Required action:
In the data below, find the line containing "Q: What does it give for the pressure?", then set down that line and every later line up to and including the line containing "A: -0.4 GPa.", exactly.

········
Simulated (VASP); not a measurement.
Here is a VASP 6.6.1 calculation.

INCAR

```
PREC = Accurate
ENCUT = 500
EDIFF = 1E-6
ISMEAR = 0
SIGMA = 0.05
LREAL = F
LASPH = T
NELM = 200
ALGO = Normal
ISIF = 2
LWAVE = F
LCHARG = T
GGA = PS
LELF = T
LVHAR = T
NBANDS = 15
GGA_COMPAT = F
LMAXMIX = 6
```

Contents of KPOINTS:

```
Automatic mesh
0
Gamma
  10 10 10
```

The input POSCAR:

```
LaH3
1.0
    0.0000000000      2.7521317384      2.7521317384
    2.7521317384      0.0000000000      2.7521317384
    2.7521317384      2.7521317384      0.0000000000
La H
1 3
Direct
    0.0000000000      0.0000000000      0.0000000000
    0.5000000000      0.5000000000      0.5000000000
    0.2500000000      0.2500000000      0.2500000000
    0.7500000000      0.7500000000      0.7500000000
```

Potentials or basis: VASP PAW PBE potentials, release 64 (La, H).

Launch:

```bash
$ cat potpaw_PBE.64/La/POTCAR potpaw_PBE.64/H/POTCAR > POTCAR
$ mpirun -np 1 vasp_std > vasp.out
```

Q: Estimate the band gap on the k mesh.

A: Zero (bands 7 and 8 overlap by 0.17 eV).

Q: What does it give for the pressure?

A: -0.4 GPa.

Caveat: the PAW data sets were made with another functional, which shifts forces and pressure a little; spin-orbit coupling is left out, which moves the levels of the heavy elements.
········

Answer area:
Q: What does it give for the pressure?

A: -0.4 GPa.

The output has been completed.